■ **ASSIGNMENT**: Only the lines from the top of the data through the line containing "Question: Does it" should be duplicated, exactly as they appear.

■ **SUPPLIED DATA**:
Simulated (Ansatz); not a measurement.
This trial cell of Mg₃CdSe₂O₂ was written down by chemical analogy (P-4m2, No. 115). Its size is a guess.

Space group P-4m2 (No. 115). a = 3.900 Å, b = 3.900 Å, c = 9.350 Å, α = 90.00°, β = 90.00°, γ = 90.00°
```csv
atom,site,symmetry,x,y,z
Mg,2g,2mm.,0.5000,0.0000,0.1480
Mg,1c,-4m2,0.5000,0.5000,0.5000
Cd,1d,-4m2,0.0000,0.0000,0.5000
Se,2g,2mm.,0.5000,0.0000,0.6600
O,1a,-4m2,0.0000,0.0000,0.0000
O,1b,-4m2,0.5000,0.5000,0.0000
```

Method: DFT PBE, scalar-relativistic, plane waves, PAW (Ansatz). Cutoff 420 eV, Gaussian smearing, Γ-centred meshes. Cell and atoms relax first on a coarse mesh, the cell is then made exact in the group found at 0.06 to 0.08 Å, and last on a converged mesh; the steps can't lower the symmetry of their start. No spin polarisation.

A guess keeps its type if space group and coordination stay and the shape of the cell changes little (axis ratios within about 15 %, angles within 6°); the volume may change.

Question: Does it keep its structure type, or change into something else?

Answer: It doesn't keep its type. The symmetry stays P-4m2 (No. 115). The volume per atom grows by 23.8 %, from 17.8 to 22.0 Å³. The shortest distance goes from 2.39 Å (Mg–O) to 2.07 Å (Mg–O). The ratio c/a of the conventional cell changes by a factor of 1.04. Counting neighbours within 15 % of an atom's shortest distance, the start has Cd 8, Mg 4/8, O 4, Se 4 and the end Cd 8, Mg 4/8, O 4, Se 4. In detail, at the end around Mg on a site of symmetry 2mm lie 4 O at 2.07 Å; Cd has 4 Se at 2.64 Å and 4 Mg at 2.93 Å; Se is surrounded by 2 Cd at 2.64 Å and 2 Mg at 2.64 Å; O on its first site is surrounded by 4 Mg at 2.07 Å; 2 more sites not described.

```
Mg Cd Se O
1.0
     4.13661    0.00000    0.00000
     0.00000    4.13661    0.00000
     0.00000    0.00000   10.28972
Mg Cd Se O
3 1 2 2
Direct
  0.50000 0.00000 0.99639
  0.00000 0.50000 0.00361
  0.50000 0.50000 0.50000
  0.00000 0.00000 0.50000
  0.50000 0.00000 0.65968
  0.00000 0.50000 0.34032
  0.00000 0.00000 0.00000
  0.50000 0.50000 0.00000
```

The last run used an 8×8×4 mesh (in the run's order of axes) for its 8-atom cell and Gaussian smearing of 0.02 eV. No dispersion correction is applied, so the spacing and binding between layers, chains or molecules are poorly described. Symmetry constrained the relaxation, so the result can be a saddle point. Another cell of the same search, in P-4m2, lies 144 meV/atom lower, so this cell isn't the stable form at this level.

■ **ANSWER BOX**:
Simulated (Ansatz); not a measurement.
This trial cell of Mg₃CdSe₂O₂ was written down by chemical analogy (P-4m2, No. 115). Its size is a guess.

Space group P-4m2 (No. 115). a = 3.900 Å, b = 3.900 Å, c = 9.350 Å, α = 90.00°, β = 90.00°, γ = 90.00°
```csv
atom,site,symmetry,x,y,z
Mg,2g,2mm.,0.5000,0.0000,0.1480
Mg,1c,-4m2,0.5000,0.5000,0.5000
Cd,1d,-4m2,0.0000,0.0000,0.5000
Se,2g,2mm.,0.5000,0.0000,0.6600
O,1a,-4m2,0.0000,0.0000,0.0000
O,1b,-4m2,0.5000,0.5000,0.0000
```

Method: DFT PBE, scalar-relativistic, plane waves, PAW (Ansatz). Cutoff 420 eV, Gaussian smearing, Γ-centred meshes. Cell and atoms relax first on a coarse mesh, the cell is then made exact in the group found at 0.06 to 0.08 Å, and last on a converged mesh; the steps can't lower the symmetry of their start. No spin polarisation.

A guess keeps its type if space group and coordination stay and the shape of the cell changes little (axis ratios within about 15 %, angles within 6°); the volume may change.

Question: Does it keep its structure type, or change into something else?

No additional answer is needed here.